◆ Requirement ◆
Please output, without any change, the lines of the material below from the very first through the one with "All values come".

◆ Supplied data ◆
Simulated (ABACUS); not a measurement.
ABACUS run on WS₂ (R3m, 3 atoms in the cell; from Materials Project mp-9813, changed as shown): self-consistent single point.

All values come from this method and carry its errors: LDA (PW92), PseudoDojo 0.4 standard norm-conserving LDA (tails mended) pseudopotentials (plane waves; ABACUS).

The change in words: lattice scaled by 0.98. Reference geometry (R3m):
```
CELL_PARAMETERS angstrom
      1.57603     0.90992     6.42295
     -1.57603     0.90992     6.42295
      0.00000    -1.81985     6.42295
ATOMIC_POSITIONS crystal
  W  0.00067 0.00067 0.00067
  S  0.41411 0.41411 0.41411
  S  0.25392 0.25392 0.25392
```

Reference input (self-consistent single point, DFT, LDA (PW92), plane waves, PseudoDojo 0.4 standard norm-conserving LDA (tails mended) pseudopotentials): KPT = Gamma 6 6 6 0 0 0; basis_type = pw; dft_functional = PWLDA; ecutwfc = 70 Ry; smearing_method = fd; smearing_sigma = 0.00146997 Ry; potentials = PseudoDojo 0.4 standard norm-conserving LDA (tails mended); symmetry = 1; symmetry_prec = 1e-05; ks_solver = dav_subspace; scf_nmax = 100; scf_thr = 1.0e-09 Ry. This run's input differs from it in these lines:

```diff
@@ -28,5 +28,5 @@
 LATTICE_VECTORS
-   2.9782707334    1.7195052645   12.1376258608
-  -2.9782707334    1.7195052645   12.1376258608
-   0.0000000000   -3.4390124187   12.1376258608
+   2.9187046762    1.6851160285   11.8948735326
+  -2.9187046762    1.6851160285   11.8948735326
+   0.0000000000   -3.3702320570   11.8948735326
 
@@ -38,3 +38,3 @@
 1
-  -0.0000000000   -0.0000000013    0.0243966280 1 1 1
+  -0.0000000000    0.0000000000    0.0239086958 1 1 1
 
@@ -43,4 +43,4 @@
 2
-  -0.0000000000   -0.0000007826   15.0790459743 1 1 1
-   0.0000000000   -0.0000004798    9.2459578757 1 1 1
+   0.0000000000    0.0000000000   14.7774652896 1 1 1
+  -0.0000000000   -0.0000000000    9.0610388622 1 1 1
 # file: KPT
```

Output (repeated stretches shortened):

◆ Answer area ◆
Simulated (ABACUS); not a measurement.
ABACUS run on WS₂ (R3m, 3 atoms in the cell; from Materials Project mp-9813, changed as shown): self-consistent single point.

All values come from this method and carry its errors: LDA (PW92), PseudoDojo 0.4 standard norm-conserving LDA (tails mended) pseudopotentials (plane waves; ABACUS).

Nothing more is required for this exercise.